Set the data down again, word for word, as it appears below.

.....

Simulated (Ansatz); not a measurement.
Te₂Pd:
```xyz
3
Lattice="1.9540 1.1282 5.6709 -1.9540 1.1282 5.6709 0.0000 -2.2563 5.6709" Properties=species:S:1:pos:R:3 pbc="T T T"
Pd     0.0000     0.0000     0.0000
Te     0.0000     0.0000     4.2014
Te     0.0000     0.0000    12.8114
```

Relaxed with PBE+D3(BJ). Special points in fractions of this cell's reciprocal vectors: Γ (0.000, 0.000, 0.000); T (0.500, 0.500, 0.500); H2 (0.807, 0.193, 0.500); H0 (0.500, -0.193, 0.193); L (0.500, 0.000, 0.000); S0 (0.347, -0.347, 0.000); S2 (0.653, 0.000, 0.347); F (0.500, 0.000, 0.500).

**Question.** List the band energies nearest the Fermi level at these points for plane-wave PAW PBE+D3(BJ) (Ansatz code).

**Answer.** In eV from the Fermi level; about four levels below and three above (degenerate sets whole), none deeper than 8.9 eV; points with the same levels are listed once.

.....

# Worked solution:
Simulated (Ansatz); not a measurement.
Te₂Pd:
```xyz
3
Lattice="1.9540 1.1282 5.6709 -1.9540 1.1282 5.6709 0.0000 -2.2563 5.6709" Properties=species:S:1:pos:R:3 pbc="T T T"
Pd     0.0000     0.0000     0.0000
Te     0.0000     0.0000     4.2014
Te     0.0000     0.0000    12.8114
```

Relaxed with PBE+D3(BJ). Special points in fractions of this cell's reciprocal vectors: Γ (0.000, 0.000, 0.000); T (0.500, 0.500, 0.500); H2 (0.807, 0.193, 0.500); H0 (0.500, -0.193, 0.193); L (0.500, 0.000, 0.000); S0 (0.347, -0.347, 0.000); S2 (0.653, 0.000, 0.347); F (0.500, 0.000, 0.500).

**Question.** List the band energies nearest the Fermi level at these points for plane-wave PAW PBE+D3(BJ) (Ansatz code).

**Answer.** In eV from the Fermi level; about four levels below and three above (degenerate sets whole), none deeper than 8.9 eV; points with the same levels are listed once.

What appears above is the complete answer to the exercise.